**ASSIGNMENT:**
Would you please output, word for word, the span of the listing below that opens on the line containing "Wanted: the native" and closes on the line containing "One way to write"? Include both ends and nothing more.

**EXTRACTED ENTRIES:**

_ _ _ _ _

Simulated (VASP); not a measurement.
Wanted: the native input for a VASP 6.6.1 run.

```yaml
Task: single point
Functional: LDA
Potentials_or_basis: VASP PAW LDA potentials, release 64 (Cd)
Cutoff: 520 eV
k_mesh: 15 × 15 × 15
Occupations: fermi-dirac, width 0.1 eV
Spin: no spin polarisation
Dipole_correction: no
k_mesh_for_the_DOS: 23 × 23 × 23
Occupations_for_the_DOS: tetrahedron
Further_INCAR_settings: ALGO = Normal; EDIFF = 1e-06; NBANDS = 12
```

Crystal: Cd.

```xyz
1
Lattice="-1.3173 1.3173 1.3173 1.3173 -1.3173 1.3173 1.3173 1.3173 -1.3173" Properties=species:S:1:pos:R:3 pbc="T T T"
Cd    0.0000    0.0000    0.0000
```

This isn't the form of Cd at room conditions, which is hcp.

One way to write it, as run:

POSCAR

_ _ _ _ _

**TASK SOLUTION:**
Wanted: the native input for a VASP 6.6.1 run.

```yaml
Task: single point
Functional: LDA
Potentials_or_basis: VASP PAW LDA potentials, release 64 (Cd)
Cutoff: 520 eV
k_mesh: 15 × 15 × 15
Occupations: fermi-dirac, width 0.1 eV
Spin: no spin polarisation
Dipole_correction: no
k_mesh_for_the_DOS: 23 × 23 × 23
Occupations_for_the_DOS: tetrahedron
Further_INCAR_settings: ALGO = Normal; EDIFF = 1e-06; NBANDS = 12
```

Crystal: Cd.

```xyz
1
Lattice="-1.3173 1.3173 1.3173 1.3173 -1.3173 1.3173 1.3173 1.3173 -1.3173" Properties=species:S:1:pos:R:3 pbc="T T T"
Cd    0.0000    0.0000    0.0000
```

This isn't the form of Cd at room conditions, which is hcp.

One way to write it, as run:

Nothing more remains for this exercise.